All lines from the first one in the listing below to the one holding "At this cut-off", inclusive, are to be copied exactly.

(Available data begins)

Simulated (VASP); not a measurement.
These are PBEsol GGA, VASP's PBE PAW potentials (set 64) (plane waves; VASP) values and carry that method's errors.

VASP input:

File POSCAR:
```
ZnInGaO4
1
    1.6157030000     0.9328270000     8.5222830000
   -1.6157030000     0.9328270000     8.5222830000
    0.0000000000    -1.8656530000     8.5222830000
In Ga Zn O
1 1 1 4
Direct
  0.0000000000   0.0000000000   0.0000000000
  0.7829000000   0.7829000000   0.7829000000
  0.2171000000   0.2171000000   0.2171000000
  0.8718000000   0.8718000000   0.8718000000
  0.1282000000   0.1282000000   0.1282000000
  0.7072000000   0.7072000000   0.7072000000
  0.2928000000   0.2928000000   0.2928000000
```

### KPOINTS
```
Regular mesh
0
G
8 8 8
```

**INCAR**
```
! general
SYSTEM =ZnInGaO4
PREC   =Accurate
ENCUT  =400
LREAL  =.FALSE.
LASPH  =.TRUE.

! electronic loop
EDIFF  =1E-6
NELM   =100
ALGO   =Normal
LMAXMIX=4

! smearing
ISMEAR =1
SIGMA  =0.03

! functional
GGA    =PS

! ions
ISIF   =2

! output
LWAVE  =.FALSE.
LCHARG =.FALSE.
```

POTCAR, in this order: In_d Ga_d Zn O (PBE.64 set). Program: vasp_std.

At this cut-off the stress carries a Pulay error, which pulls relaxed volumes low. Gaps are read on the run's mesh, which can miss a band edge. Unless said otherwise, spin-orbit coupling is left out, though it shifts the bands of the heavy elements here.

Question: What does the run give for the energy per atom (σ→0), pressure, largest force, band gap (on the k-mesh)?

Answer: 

(Available data ends)

Task result ::
Simulated (VASP); not a measurement.
These are PBEsol GGA, VASP's PBE PAW potentials (set 64) (plane waves; VASP) values and carry that method's errors.

VASP input:

File POSCAR:
```
ZnInGaO4
1
    1.6157030000     0.9328270000     8.5222830000
   -1.6157030000     0.9328270000     8.5222830000
    0.0000000000    -1.8656530000     8.5222830000
In Ga Zn O
1 1 1 4
Direct
  0.0000000000   0.0000000000   0.0000000000
  0.7829000000   0.7829000000   0.7829000000
  0.2171000000   0.2171000000   0.2171000000
  0.8718000000   0.8718000000   0.8718000000
  0.1282000000   0.1282000000   0.1282000000
  0.7072000000   0.7072000000   0.7072000000
  0.2928000000   0.2928000000   0.2928000000
```

### KPOINTS
```
Regular mesh
0
G
8 8 8
```

**INCAR**
```
! general
SYSTEM =ZnInGaO4
PREC   =Accurate
ENCUT  =400
LREAL  =.FALSE.
LASPH  =.TRUE.

! electronic loop
EDIFF  =1E-6
NELM   =100
ALGO   =Normal
LMAXMIX=4

! smearing
ISMEAR =1
SIGMA  =0.03

! functional
GGA    =PS

! ions
ISIF   =2

! output
LWAVE  =.FALSE.
LCHARG =.FALSE.
```

POTCAR, in this order: In_d Ga_d Zn O (PBE.64 set). Program: vasp_std.

At this cut-off the stress carries a Pulay error, which pulls relaxed volumes low. Gaps are read on the run's mesh, which can miss a band edge. Unless said otherwise, spin-orbit coupling is left out, though it shifts the bands of the heavy elements here.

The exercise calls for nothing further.